* TASK ITEM
Give every line of the listing word for word, beginning at the first and including the line with "Most raw output is cut from this account." as the last.

* SUPPLIED ENTRIES

_ _ _ _ _

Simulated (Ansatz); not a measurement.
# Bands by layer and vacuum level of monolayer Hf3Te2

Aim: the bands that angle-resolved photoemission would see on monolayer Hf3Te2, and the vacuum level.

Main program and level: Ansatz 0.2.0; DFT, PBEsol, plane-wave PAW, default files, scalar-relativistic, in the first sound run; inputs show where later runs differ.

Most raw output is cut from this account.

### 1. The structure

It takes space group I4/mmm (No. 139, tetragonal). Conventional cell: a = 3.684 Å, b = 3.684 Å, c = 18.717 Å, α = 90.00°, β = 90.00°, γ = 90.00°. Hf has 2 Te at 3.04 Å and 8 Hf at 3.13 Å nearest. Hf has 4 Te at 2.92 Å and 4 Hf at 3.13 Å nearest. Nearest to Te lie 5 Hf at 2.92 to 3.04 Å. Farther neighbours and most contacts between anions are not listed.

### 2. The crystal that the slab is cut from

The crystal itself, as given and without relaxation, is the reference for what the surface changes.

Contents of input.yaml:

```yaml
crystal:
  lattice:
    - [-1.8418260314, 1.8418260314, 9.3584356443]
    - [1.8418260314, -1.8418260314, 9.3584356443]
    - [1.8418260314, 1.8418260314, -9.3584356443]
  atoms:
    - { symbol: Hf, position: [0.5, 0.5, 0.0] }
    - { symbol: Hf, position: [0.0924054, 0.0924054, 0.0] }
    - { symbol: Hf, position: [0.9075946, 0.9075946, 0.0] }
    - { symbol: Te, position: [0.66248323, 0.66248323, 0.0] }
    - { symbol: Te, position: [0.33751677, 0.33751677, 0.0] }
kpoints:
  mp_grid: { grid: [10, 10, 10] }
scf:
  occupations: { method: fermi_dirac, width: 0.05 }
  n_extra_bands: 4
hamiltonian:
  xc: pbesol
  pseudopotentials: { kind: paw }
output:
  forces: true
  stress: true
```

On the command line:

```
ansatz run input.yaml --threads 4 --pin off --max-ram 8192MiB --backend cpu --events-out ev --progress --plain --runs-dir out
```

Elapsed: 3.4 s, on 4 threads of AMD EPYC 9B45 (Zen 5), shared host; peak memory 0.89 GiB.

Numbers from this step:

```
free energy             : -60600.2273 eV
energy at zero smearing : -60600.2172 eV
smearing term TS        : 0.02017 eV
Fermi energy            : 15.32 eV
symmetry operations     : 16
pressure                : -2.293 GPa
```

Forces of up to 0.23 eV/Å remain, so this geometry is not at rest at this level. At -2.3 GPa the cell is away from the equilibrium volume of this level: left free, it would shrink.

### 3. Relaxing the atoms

_ _ _ _ _

* YOUR SOLUTION
Simulated (Ansatz); not a measurement.
# Bands by layer and vacuum level of monolayer Hf3Te2

Aim: the bands that angle-resolved photoemission would see on monolayer Hf3Te2, and the vacuum level.

Main program and level: Ansatz 0.2.0; DFT, PBEsol, plane-wave PAW, default files, scalar-relativistic, in the first sound run; inputs show where later runs differ.

Most raw output is cut from this account.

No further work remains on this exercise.